### Brief
Could you reproduce the lines below from the one with "Levels at points" through the one with "Run time: 7.4"? Keep both ends and add nothing.

*** Extracted information

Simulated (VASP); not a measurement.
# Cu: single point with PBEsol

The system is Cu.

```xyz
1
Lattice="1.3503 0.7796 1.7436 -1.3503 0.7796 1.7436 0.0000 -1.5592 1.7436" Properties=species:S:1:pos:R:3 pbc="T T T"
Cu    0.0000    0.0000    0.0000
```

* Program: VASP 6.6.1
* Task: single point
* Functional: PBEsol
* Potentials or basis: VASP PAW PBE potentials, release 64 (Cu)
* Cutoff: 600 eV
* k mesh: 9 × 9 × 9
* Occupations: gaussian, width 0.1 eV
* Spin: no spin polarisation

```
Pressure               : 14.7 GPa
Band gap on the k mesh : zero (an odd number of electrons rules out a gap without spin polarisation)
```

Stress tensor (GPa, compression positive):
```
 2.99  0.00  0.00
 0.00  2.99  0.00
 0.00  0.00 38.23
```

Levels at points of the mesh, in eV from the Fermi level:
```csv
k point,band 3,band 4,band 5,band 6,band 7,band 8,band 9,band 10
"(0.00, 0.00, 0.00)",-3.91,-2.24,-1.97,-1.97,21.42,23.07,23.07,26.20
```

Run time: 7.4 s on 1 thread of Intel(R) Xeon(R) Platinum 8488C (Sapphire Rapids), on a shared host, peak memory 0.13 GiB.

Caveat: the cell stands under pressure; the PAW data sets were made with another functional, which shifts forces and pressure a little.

******

### Task result
Levels at points of the mesh, in eV from the Fermi level:
```csv
k point,band 3,band 4,band 5,band 6,band 7,band 8,band 9,band 10
"(0.00, 0.00, 0.00)",-3.91,-2.24,-1.97,-1.97,21.42,23.07,23.07,26.20
```

Run time: 7.4 s on 1 thread of Intel(R) Xeon(R) Platinum 8488C (Sapphire Rapids), on a shared host, peak memory 0.13 GiB.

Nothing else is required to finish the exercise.